• **REQUIRED ACTION**
Locate, in the data below, the line that contains "Calculated with GPAW" and the line that contains "## 1. Starting point"; reproduce exactly those two lines and every line between them, nothing more.

+--

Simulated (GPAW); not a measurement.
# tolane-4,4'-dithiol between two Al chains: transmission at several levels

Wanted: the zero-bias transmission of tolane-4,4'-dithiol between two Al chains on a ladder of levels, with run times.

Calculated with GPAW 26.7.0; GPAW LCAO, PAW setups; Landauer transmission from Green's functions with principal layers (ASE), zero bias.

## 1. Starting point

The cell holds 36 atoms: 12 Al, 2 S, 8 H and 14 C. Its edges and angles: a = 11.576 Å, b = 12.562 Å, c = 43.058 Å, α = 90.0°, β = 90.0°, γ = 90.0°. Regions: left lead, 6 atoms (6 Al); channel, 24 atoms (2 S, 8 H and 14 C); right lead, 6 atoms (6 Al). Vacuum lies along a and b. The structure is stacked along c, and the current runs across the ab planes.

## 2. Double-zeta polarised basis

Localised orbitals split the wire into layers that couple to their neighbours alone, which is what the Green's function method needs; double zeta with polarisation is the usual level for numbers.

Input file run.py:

+--

• **EXERCISE SOLUTION**
Calculated with GPAW 26.7.0; GPAW LCAO, PAW setups; Landauer transmission from Green's functions with principal layers (ASE), zero bias.

## 1. Starting point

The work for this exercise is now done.